Output all entries precisely.

[[ SOURCE DATA, beginning ]]

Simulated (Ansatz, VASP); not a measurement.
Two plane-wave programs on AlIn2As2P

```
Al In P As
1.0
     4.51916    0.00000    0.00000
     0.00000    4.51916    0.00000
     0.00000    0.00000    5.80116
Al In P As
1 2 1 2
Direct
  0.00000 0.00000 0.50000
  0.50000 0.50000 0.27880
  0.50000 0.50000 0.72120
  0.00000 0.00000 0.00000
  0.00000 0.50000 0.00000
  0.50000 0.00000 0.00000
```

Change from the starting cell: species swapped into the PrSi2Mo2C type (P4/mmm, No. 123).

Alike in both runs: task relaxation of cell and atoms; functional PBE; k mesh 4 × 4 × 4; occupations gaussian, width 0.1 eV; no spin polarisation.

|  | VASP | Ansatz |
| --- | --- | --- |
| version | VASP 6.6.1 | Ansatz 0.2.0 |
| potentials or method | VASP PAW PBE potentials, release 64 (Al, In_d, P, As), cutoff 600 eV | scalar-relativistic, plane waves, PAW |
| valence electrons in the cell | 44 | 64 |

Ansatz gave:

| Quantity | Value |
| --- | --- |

[[ SOURCE DATA, end ]]

REPLY:
Simulated (Ansatz, VASP); not a measurement.
Two plane-wave programs on AlIn2As2P

```
Al In P As
1.0
     4.51916    0.00000    0.00000
     0.00000    4.51916    0.00000
     0.00000    0.00000    5.80116
Al In P As
1 2 1 2
Direct
  0.00000 0.00000 0.50000
  0.50000 0.50000 0.27880
  0.50000 0.50000 0.72120
  0.00000 0.00000 0.00000
  0.00000 0.50000 0.00000
  0.50000 0.00000 0.00000
```

Change from the starting cell: species swapped into the PrSi2Mo2C type (P4/mmm, No. 123).

Alike in both runs: task relaxation of cell and atoms; functional PBE; k mesh 4 × 4 × 4; occupations gaussian, width 0.1 eV; no spin polarisation.

|  | VASP | Ansatz |
| --- | --- | --- |
| version | VASP 6.6.1 | Ansatz 0.2.0 |
| potentials or method | VASP PAW PBE potentials, release 64 (Al, In_d, P, As), cutoff 600 eV | scalar-relativistic, plane waves, PAW |
| valence electrons in the cell | 44 | 64 |

Ansatz gave:

| Quantity | Value |
| --- | --- |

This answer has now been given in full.